**********

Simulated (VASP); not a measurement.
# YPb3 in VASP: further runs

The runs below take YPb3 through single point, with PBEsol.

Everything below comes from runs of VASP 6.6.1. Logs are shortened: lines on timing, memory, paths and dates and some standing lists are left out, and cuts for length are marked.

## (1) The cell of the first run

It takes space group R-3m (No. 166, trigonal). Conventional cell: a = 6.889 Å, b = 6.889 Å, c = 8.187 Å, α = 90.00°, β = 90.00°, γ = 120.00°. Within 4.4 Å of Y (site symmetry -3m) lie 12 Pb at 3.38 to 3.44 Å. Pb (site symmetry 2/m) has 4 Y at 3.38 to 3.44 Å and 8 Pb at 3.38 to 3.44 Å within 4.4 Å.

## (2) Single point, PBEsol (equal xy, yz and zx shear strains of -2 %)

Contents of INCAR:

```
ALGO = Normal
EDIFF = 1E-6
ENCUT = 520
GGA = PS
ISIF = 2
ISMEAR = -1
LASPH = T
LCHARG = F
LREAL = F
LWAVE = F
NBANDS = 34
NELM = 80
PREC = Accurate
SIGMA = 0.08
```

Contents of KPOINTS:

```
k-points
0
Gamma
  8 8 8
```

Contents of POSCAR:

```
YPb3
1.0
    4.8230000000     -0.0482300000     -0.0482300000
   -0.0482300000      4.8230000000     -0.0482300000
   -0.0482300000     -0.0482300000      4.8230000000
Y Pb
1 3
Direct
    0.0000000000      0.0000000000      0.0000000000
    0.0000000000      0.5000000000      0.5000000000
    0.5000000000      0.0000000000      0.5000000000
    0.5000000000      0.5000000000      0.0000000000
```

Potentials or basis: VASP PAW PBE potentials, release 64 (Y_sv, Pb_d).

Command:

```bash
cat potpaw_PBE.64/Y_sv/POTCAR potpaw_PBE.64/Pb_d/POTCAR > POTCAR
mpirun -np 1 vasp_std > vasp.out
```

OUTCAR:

**********

### Assignment
Starting at the line that has "The runs below" and ending at the line that has "## (1) The cell of the first run", please write out the lines above exactly, leaving out all others.

### Task answer
The runs below take YPb3 through single point, with PBEsol.

Everything below comes from runs of VASP 6.6.1. Logs are shortened: lines on timing, memory, paths and dates and some standing lists are left out, and cuts for length are marked.

## (1) The cell of the first run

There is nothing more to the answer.